*** Begin section ***

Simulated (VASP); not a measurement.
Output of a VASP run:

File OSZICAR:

*** End section ***

WORK ORDER: Copy out all of the data. Keep every word unchanged.

EXERCISE RESULT:
Simulated (VASP); not a measurement.
Output of a VASP run:

File OSZICAR:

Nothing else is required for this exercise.